Transcribe exactly the lines that begin the material and continue through the line containing "8 | 14.87 |". Leave out whatever follows.

== Segment start ==

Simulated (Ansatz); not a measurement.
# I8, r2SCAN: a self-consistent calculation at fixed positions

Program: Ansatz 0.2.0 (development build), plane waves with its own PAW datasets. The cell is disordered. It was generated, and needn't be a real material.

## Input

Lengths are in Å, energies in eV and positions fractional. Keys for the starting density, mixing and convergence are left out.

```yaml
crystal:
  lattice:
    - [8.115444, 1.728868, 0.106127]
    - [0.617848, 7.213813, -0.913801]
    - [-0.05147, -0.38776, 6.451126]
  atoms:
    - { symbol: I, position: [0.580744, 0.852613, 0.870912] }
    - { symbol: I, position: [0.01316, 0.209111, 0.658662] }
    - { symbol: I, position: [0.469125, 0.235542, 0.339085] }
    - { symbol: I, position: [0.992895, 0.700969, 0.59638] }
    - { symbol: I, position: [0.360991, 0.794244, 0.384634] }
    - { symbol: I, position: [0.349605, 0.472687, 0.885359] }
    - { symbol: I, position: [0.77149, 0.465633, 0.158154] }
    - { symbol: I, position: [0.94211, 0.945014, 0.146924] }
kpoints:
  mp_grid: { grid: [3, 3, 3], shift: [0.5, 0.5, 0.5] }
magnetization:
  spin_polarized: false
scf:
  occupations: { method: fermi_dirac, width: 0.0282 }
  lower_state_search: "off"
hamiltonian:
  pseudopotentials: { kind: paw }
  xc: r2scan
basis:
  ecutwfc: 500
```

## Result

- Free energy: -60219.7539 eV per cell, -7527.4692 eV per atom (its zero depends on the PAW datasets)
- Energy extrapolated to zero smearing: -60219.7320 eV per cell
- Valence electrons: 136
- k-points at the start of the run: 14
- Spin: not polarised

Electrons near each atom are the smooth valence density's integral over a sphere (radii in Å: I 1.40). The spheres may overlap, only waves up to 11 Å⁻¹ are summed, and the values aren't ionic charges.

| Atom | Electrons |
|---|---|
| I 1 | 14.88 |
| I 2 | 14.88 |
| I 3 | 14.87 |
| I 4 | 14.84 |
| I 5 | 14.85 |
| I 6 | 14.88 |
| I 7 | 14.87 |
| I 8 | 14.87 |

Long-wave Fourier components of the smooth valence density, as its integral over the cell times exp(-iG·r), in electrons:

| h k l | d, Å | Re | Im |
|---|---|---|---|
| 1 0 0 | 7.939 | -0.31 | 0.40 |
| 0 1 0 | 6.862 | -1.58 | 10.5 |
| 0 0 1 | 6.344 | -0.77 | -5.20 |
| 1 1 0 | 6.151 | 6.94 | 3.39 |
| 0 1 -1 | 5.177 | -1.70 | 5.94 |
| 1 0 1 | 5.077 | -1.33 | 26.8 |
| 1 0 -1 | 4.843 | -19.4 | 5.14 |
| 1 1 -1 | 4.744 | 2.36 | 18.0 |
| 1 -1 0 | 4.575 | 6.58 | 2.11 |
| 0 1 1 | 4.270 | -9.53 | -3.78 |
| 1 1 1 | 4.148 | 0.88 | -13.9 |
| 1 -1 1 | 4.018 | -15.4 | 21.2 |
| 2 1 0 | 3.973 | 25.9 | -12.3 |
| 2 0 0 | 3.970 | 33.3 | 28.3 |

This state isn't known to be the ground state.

== Segment end ==

WRITTEN REPLY:
Simulated (Ansatz); not a measurement.
# I8, r2SCAN: a self-consistent calculation at fixed positions

Program: Ansatz 0.2.0 (development build), plane waves with its own PAW datasets. The cell is disordered. It was generated, and needn't be a real material.

## Input

Lengths are in Å, energies in eV and positions fractional. Keys for the starting density, mixing and convergence are left out.

```yaml
crystal:
  lattice:
    - [8.115444, 1.728868, 0.106127]
    - [0.617848, 7.213813, -0.913801]
    - [-0.05147, -0.38776, 6.451126]
  atoms:
    - { symbol: I, position: [0.580744, 0.852613, 0.870912] }
    - { symbol: I, position: [0.01316, 0.209111, 0.658662] }
    - { symbol: I, position: [0.469125, 0.235542, 0.339085] }
    - { symbol: I, position: [0.992895, 0.700969, 0.59638] }
    - { symbol: I, position: [0.360991, 0.794244, 0.384634] }
    - { symbol: I, position: [0.349605, 0.472687, 0.885359] }
    - { symbol: I, position: [0.77149, 0.465633, 0.158154] }
    - { symbol: I, position: [0.94211, 0.945014, 0.146924] }
kpoints:
  mp_grid: { grid: [3, 3, 3], shift: [0.5, 0.5, 0.5] }
magnetization:
  spin_polarized: false
scf:
  occupations: { method: fermi_dirac, width: 0.0282 }
  lower_state_search: "off"
hamiltonian:
  pseudopotentials: { kind: paw }
  xc: r2scan
basis:
  ecutwfc: 500
```

## Result

- Free energy: -60219.7539 eV per cell, -7527.4692 eV per atom (its zero depends on the PAW datasets)
- Energy extrapolated to zero smearing: -60219.7320 eV per cell
- Valence electrons: 136
- k-points at the start of the run: 14
- Spin: not polarised

Electrons near each atom are the smooth valence density's integral over a sphere (radii in Å: I 1.40). The spheres may overlap, only waves up to 11 Å⁻¹ are summed, and the values aren't ionic charges.

| Atom | Electrons |
|---|---|
| I 1 | 14.88 |
| I 2 | 14.88 |
| I 3 | 14.87 |
| I 4 | 14.84 |
| I 5 | 14.85 |
| I 6 | 14.88 |
| I 7 | 14.87 |
| I 8 | 14.87 |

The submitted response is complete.